## Entries supplied
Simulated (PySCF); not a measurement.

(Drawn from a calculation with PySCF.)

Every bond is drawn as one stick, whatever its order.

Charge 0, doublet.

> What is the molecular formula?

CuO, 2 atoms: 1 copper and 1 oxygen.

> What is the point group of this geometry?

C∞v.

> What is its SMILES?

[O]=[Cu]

## Work task
Quote all the records exactly, please, leaving none out.

## Exercise answer
Simulated (PySCF); not a measurement.

(Drawn from a calculation with PySCF.)

Every bond is drawn as one stick, whatever its order.

Charge 0, doublet.

> What is the molecular formula?

CuO, 2 atoms: 1 copper and 1 oxygen.

> What is the point group of this geometry?

C∞v.

> What is its SMILES?

[O]=[Cu]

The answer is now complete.